● Work item: Output the records exactly, every one of them.

● Supplied data:
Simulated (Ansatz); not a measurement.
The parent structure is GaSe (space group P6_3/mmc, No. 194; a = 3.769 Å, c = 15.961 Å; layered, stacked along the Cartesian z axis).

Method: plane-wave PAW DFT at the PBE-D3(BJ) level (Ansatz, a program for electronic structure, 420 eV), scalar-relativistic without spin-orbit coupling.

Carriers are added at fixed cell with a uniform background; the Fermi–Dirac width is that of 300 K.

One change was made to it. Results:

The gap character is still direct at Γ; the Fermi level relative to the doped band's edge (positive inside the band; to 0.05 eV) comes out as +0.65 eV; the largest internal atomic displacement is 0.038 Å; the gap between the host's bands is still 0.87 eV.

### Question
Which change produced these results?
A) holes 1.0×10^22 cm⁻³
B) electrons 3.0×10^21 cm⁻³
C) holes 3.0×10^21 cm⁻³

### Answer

● Written response:
Simulated (Ansatz); not a measurement.
The parent structure is GaSe (space group P6_3/mmc, No. 194; a = 3.769 Å, c = 15.961 Å; layered, stacked along the Cartesian z axis).

Method: plane-wave PAW DFT at the PBE-D3(BJ) level (Ansatz, a program for electronic structure, 420 eV), scalar-relativistic without spin-orbit coupling.

Carriers are added at fixed cell with a uniform background; the Fermi–Dirac width is that of 300 K.

One change was made to it. Results:

The gap character is still direct at Γ; the Fermi level relative to the doped band's edge (positive inside the band; to 0.05 eV) comes out as +0.65 eV; the largest internal atomic displacement is 0.038 Å; the gap between the host's bands is still 0.87 eV.

### Question
Which change produced these results?
A) holes 1.0×10^22 cm⁻³
B) electrons 3.0×10^21 cm⁻³
C) holes 3.0×10^21 cm⁻³

### Answer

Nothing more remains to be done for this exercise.